── RECORD EXTRACTS ──

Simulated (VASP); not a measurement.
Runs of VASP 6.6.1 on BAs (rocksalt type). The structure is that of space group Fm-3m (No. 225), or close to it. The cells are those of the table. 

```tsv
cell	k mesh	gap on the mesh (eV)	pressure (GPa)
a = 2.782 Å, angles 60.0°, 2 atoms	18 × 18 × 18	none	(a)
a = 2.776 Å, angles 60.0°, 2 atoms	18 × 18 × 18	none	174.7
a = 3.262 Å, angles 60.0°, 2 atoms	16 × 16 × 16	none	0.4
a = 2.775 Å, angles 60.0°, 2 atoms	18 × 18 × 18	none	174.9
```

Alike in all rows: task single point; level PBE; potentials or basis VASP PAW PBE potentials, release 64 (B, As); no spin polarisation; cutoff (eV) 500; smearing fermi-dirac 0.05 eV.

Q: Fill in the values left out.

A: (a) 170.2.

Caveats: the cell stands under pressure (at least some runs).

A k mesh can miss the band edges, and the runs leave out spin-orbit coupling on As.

───

* _REQUIREMENT_: The data above should be returned in full, exactly as written.

* _TASK ANSWER_:
Simulated (VASP); not a measurement.
Runs of VASP 6.6.1 on BAs (rocksalt type). The structure is that of space group Fm-3m (No. 225), or close to it. The cells are those of the table. 

```tsv
cell	k mesh	gap on the mesh (eV)	pressure (GPa)
a = 2.782 Å, angles 60.0°, 2 atoms	18 × 18 × 18	none	(a)
a = 2.776 Å, angles 60.0°, 2 atoms	18 × 18 × 18	none	174.7
a = 3.262 Å, angles 60.0°, 2 atoms	16 × 16 × 16	none	0.4
a = 2.775 Å, angles 60.0°, 2 atoms	18 × 18 × 18	none	174.9
```

Alike in all rows: task single point; level PBE; potentials or basis VASP PAW PBE potentials, release 64 (B, As); no spin polarisation; cutoff (eV) 500; smearing fermi-dirac 0.05 eV.

Q: Fill in the values left out.

A: (a) 170.2.

Caveats: the cell stands under pressure (at least some runs).

A k mesh can miss the band edges, and the runs leave out spin-orbit coupling on As.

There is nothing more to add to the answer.